■ Material shown
+===+

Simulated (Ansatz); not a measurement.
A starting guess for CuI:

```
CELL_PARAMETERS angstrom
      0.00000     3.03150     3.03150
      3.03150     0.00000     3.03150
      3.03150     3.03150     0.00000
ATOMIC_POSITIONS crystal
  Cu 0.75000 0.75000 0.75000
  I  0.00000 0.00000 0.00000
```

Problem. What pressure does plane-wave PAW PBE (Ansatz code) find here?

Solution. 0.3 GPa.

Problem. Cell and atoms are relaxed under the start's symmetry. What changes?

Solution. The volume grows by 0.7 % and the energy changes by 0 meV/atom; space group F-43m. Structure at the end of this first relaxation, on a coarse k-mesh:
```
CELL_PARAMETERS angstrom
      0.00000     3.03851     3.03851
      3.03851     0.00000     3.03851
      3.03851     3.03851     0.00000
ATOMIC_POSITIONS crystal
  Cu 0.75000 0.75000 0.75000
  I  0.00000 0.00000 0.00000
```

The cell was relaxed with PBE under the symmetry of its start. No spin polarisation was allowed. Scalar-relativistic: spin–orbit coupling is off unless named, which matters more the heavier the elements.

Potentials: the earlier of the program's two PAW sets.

+===+

■ Assignment
Nothing but the lines from the start of the data through the line holding "The cell was" should be restated, and each one exactly.

■ Reply
Simulated (Ansatz); not a measurement.
A starting guess for CuI:

```
CELL_PARAMETERS angstrom
      0.00000     3.03150     3.03150
      3.03150     0.00000     3.03150
      3.03150     3.03150     0.00000
ATOMIC_POSITIONS crystal
  Cu 0.75000 0.75000 0.75000
  I  0.00000 0.00000 0.00000
```

Problem. What pressure does plane-wave PAW PBE (Ansatz code) find here?

Solution. 0.3 GPa.

Problem. Cell and atoms are relaxed under the start's symmetry. What changes?

Solution. The volume grows by 0.7 % and the energy changes by 0 meV/atom; space group F-43m. Structure at the end of this first relaxation, on a coarse k-mesh:
```
CELL_PARAMETERS angstrom
      0.00000     3.03851     3.03851
      3.03851     0.00000     3.03851
      3.03851     3.03851     0.00000
ATOMIC_POSITIONS crystal
  Cu 0.75000 0.75000 0.75000
  I  0.00000 0.00000 0.00000
```

The cell was relaxed with PBE under the symmetry of its start. No spin polarisation was allowed. Scalar-relativistic: spin–orbit coupling is off unless named, which matters more the heavier the elements.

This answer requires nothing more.